→ **WORK INSTRUCTION**
Below are records; reproduce exactly the lines from the first through the one containing "- Radii against".

→ **DATASET**
▶
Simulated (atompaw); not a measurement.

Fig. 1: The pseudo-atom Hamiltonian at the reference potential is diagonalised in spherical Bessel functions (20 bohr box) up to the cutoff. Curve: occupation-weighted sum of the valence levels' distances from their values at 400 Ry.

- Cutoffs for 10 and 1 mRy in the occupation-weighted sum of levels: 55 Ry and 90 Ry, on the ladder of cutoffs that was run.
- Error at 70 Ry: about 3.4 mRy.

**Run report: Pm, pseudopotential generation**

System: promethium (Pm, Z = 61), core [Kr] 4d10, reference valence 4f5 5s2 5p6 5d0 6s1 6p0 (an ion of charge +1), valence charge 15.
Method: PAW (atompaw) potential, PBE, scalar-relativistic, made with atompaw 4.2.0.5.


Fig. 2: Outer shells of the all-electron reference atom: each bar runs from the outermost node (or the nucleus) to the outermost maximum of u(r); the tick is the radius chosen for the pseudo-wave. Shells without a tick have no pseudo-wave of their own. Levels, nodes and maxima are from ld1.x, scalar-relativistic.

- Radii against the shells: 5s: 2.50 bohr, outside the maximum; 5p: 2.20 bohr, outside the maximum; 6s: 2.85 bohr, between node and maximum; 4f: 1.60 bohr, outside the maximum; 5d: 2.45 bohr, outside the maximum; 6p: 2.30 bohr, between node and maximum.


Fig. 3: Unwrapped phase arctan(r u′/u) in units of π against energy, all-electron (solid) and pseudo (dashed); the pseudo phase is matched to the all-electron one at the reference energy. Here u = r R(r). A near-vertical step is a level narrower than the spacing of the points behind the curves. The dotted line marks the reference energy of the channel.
◀

→ **EXERCISE RESPONSE**
Simulated (atompaw); not a measurement.

Fig. 1: The pseudo-atom Hamiltonian at the reference potential is diagonalised in spherical Bessel functions (20 bohr box) up to the cutoff. Curve: occupation-weighted sum of the valence levels' distances from their values at 400 Ry.

- Cutoffs for 10 and 1 mRy in the occupation-weighted sum of levels: 55 Ry and 90 Ry, on the ladder of cutoffs that was run.
- Error at 70 Ry: about 3.4 mRy.

**Run report: Pm, pseudopotential generation**

System: promethium (Pm, Z = 61), core [Kr] 4d10, reference valence 4f5 5s2 5p6 5d0 6s1 6p0 (an ion of charge +1), valence charge 15.
Method: PAW (atompaw) potential, PBE, scalar-relativistic, made with atompaw 4.2.0.5.


Fig. 2: Outer shells of the all-electron reference atom: each bar runs from the outermost node (or the nucleus) to the outermost maximum of u(r); the tick is the radius chosen for the pseudo-wave. Shells without a tick have no pseudo-wave of their own. Levels, nodes and maxima are from ld1.x, scalar-relativistic.

- Radii against the shells: 5s: 2.50 bohr, outside the maximum; 5p: 2.20 bohr, outside the maximum; 6s: 2.85 bohr, between node and maximum; 4f: 1.60 bohr, outside the maximum; 5d: 2.45 bohr, outside the maximum; 6p: 2.30 bohr, between node and maximum.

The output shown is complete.